■ **Work task**:
Your output should be the lines from the start of the data through the line containing "which after relaxing?", exactly and nothing more.

■ **Extracted material**:
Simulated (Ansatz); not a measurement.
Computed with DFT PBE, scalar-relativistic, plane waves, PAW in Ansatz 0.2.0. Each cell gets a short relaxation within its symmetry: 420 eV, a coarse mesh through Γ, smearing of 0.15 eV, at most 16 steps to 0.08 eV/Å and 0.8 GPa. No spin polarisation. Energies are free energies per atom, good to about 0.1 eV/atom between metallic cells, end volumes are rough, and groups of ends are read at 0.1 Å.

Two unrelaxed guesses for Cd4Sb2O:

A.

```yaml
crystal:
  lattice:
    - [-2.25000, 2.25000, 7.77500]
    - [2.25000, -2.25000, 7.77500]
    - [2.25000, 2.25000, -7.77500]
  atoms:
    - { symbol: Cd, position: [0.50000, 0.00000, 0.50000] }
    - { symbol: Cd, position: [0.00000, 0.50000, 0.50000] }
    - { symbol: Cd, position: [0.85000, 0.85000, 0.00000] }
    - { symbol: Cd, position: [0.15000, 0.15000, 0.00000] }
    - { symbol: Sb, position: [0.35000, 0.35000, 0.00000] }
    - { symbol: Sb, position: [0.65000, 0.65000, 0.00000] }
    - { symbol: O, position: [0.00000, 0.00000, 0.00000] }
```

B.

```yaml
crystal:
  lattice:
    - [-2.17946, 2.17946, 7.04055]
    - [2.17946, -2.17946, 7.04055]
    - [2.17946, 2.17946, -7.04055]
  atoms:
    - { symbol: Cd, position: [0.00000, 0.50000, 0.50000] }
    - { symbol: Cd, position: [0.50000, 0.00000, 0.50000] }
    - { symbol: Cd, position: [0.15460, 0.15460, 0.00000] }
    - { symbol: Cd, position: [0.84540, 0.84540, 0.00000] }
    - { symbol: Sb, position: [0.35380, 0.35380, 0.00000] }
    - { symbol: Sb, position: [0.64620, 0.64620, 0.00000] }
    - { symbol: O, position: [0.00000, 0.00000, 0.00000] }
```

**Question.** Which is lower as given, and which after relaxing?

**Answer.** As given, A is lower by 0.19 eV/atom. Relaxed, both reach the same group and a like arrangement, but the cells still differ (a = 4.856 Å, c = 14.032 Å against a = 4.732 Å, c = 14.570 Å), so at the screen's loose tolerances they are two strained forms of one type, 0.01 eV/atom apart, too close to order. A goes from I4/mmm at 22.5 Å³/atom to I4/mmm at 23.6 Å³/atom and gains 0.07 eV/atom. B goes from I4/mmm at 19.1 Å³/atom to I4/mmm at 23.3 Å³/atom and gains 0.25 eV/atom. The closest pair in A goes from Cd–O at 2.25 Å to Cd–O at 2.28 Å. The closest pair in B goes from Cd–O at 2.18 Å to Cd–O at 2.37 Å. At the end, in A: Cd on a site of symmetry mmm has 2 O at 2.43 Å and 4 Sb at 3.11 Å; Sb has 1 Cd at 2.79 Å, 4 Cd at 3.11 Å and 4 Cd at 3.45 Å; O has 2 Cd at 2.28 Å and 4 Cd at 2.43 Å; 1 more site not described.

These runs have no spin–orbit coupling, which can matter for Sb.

■ **Problem solution**:
Simulated (Ansatz); not a measurement.
Computed with DFT PBE, scalar-relativistic, plane waves, PAW in Ansatz 0.2.0. Each cell gets a short relaxation within its symmetry: 420 eV, a coarse mesh through Γ, smearing of 0.15 eV, at most 16 steps to 0.08 eV/Å and 0.8 GPa. No spin polarisation. Energies are free energies per atom, good to about 0.1 eV/atom between metallic cells, end volumes are rough, and groups of ends are read at 0.1 Å.

Two unrelaxed guesses for Cd4Sb2O:

A.

```yaml
crystal:
  lattice:
    - [-2.25000, 2.25000, 7.77500]
    - [2.25000, -2.25000, 7.77500]
    - [2.25000, 2.25000, -7.77500]
  atoms:
    - { symbol: Cd, position: [0.50000, 0.00000, 0.50000] }
    - { symbol: Cd, position: [0.00000, 0.50000, 0.50000] }
    - { symbol: Cd, position: [0.85000, 0.85000, 0.00000] }
    - { symbol: Cd, position: [0.15000, 0.15000, 0.00000] }
    - { symbol: Sb, position: [0.35000, 0.35000, 0.00000] }
    - { symbol: Sb, position: [0.65000, 0.65000, 0.00000] }
    - { symbol: O, position: [0.00000, 0.00000, 0.00000] }
```

B.

```yaml
crystal:
  lattice:
    - [-2.17946, 2.17946, 7.04055]
    - [2.17946, -2.17946, 7.04055]
    - [2.17946, 2.17946, -7.04055]
  atoms:
    - { symbol: Cd, position: [0.00000, 0.50000, 0.50000] }
    - { symbol: Cd, position: [0.50000, 0.00000, 0.50000] }
    - { symbol: Cd, position: [0.15460, 0.15460, 0.00000] }
    - { symbol: Cd, position: [0.84540, 0.84540, 0.00000] }
    - { symbol: Sb, position: [0.35380, 0.35380, 0.00000] }
    - { symbol: Sb, position: [0.64620, 0.64620, 0.00000] }
    - { symbol: O, position: [0.00000, 0.00000, 0.00000] }
```

**Question.** Which is lower as given, and which after relaxing?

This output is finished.